■ PROVIDED INFORMATION ■
☆ ☆ ☆ ☆
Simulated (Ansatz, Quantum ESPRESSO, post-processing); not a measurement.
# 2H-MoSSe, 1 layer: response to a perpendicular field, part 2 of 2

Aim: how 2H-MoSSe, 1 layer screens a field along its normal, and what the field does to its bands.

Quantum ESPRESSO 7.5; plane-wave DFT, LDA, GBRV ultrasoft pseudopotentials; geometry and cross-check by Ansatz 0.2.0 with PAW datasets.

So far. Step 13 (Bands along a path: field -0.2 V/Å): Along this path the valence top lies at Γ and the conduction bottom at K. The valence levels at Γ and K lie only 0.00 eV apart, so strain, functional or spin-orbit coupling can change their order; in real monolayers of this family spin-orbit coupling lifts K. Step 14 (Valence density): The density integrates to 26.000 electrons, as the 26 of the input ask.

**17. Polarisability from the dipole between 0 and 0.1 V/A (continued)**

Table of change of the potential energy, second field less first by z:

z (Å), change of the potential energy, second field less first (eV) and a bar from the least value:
☆ ☆ ☆ ☆

■ REQUIRED ACTION ■
Output exactly one stretch of the listing: from the line containing "# 2H-MoSSe, 1" through the line containing "Quantum ESPRESSO 7.5;", both end lines included.

■ EXPECTED ANSWER ■
# 2H-MoSSe, 1 layer: response to a perpendicular field, part 2 of 2

Aim: how 2H-MoSSe, 1 layer screens a field along its normal, and what the field does to its bands.

Quantum ESPRESSO 7.5; plane-wave DFT, LDA, GBRV ultrasoft pseudopotentials; geometry and cross-check by Ansatz 0.2.0 with PAW datasets.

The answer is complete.